** ASSIGNED TASK **
Exact reproduction of every entry is required.

** ENTRIES SHOWN **
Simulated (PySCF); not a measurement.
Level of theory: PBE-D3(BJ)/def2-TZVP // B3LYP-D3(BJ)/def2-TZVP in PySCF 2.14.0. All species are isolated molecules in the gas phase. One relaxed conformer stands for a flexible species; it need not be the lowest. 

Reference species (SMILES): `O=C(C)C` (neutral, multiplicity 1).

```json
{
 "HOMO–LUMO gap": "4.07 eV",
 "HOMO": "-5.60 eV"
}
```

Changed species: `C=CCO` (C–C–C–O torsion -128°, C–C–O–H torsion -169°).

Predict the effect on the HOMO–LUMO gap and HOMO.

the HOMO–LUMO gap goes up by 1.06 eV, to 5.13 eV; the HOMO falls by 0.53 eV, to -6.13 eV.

** EXERCISE SOLUTION **
Simulated (PySCF); not a measurement.
Level of theory: PBE-D3(BJ)/def2-TZVP // B3LYP-D3(BJ)/def2-TZVP in PySCF 2.14.0. All species are isolated molecules in the gas phase. One relaxed conformer stands for a flexible species; it need not be the lowest. 

Reference species (SMILES): `O=C(C)C` (neutral, multiplicity 1).

```json
{
 "HOMO–LUMO gap": "4.07 eV",
 "HOMO": "-5.60 eV"
}
```

Changed species: `C=CCO` (C–C–C–O torsion -128°, C–C–O–H torsion -169°).

Predict the effect on the HOMO–LUMO gap and HOMO.

the HOMO–LUMO gap goes up by 1.06 eV, to 5.13 eV; the HOMO falls by 0.53 eV, to -6.13 eV.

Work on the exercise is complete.